- DATASET EXCERPTS
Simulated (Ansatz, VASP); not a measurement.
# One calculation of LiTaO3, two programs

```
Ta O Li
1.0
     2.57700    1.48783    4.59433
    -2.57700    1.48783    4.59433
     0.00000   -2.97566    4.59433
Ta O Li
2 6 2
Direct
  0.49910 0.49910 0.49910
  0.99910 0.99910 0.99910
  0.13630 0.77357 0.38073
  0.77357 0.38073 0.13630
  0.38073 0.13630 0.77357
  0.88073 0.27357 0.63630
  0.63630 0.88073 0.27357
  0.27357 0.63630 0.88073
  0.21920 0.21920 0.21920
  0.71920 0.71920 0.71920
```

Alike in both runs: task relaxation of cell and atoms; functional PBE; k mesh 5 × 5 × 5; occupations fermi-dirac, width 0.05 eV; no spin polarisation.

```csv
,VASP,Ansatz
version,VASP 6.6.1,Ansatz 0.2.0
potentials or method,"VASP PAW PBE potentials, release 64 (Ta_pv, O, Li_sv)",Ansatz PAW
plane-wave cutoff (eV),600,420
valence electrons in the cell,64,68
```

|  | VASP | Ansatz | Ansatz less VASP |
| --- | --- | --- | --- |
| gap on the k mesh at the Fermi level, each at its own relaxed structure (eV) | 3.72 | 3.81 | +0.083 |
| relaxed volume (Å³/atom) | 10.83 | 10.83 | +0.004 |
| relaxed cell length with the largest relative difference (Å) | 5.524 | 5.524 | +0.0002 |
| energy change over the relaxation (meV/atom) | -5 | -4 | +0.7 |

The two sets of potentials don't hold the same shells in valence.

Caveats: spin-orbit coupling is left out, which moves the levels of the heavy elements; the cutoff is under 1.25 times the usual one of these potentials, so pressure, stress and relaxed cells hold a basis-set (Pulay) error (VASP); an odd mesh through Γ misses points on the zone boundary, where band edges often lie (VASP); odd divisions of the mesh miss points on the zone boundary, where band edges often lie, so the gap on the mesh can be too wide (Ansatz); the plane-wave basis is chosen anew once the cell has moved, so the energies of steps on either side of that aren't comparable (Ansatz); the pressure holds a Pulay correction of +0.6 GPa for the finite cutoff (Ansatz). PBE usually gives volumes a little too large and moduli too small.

- WORK TASK
From the first line of the data above to the line holding "The two sets", reproduce each line exactly; emit no other lines.

- REPLY
Simulated (Ansatz, VASP); not a measurement.
# One calculation of LiTaO3, two programs

```
Ta O Li
1.0
     2.57700    1.48783    4.59433
    -2.57700    1.48783    4.59433
     0.00000   -2.97566    4.59433
Ta O Li
2 6 2
Direct
  0.49910 0.49910 0.49910
  0.99910 0.99910 0.99910
  0.13630 0.77357 0.38073
  0.77357 0.38073 0.13630
  0.38073 0.13630 0.77357
  0.88073 0.27357 0.63630
  0.63630 0.88073 0.27357
  0.27357 0.63630 0.88073
  0.21920 0.21920 0.21920
  0.71920 0.71920 0.71920
```

Alike in both runs: task relaxation of cell and atoms; functional PBE; k mesh 5 × 5 × 5; occupations fermi-dirac, width 0.05 eV; no spin polarisation.

```csv
,VASP,Ansatz
version,VASP 6.6.1,Ansatz 0.2.0
potentials or method,"VASP PAW PBE potentials, release 64 (Ta_pv, O, Li_sv)",Ansatz PAW
plane-wave cutoff (eV),600,420
valence electrons in the cell,64,68
```

|  | VASP | Ansatz | Ansatz less VASP |
| --- | --- | --- | --- |
| gap on the k mesh at the Fermi level, each at its own relaxed structure (eV) | 3.72 | 3.81 | +0.083 |
| relaxed volume (Å³/atom) | 10.83 | 10.83 | +0.004 |
| relaxed cell length with the largest relative difference (Å) | 5.524 | 5.524 | +0.0002 |
| energy change over the relaxation (meV/atom) | -5 | -4 | +0.7 |

The two sets of potentials don't hold the same shells in valence.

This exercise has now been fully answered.